## EXTRACTED RECORDS
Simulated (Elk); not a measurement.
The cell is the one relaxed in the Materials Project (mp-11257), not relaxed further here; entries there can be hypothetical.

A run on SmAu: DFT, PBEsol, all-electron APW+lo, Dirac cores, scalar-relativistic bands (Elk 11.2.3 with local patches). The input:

## EXERCISE
Return the whole of the data, character for character.

## WRITTEN ANSWER
Simulated (Elk); not a measurement.
The cell is the one relaxed in the Materials Project (mp-11257), not relaxed further here; entries there can be hypothetical.

A run on SmAu: DFT, PBEsol, all-electron APW+lo, Dirac cores, scalar-relativistic bands (Elk 11.2.3 with local patches). The input:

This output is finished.